BEGIN
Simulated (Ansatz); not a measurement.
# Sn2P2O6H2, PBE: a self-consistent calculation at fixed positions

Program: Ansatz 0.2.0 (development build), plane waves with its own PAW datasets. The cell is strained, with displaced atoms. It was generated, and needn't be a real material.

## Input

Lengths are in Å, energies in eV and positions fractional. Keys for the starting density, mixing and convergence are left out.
END

Once you have read the entries above, copy them out exactly as they were given.

Simulated (Ansatz); not a measurement.
# Sn2P2O6H2, PBE: a self-consistent calculation at fixed positions

Program: Ansatz 0.2.0 (development build), plane waves with its own PAW datasets. The cell is strained, with displaced atoms. It was generated, and needn't be a real material.

## Input

Lengths are in Å, energies in eV and positions fractional. Keys for the starting density, mixing and convergence are left out.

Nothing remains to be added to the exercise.